Task item: Starting at the first line of the entries below, output every line exactly, up to and including the line with "From 26.3 kJ/mol".

---*---

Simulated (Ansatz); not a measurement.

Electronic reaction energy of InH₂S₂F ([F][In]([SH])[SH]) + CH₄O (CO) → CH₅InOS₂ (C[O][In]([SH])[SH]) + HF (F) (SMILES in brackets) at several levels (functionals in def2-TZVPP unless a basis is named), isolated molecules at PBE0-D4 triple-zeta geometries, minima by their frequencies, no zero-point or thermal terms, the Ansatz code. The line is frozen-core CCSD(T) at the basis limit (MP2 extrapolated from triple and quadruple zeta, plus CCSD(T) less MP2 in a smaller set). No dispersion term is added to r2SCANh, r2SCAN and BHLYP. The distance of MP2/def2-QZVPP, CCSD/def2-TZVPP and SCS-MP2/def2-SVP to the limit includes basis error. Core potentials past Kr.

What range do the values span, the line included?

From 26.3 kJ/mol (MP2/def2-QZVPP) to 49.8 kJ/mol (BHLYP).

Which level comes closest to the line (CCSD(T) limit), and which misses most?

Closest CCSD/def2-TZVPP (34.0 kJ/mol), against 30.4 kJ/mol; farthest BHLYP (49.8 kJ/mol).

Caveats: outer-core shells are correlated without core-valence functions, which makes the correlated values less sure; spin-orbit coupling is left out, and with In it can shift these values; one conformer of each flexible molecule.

---*---

Expected answer:
Simulated (Ansatz); not a measurement.

Electronic reaction energy of InH₂S₂F ([F][In]([SH])[SH]) + CH₄O (CO) → CH₅InOS₂ (C[O][In]([SH])[SH]) + HF (F) (SMILES in brackets) at several levels (functionals in def2-TZVPP unless a basis is named), isolated molecules at PBE0-D4 triple-zeta geometries, minima by their frequencies, no zero-point or thermal terms, the Ansatz code. The line is frozen-core CCSD(T) at the basis limit (MP2 extrapolated from triple and quadruple zeta, plus CCSD(T) less MP2 in a smaller set). No dispersion term is added to r2SCANh, r2SCAN and BHLYP. The distance of MP2/def2-QZVPP, CCSD/def2-TZVPP and SCS-MP2/def2-SVP to the limit includes basis error. Core potentials past Kr.

What range do the values span, the line included?

From 26.3 kJ/mol (MP2/def2-QZVPP) to 49.8 kJ/mol (BHLYP).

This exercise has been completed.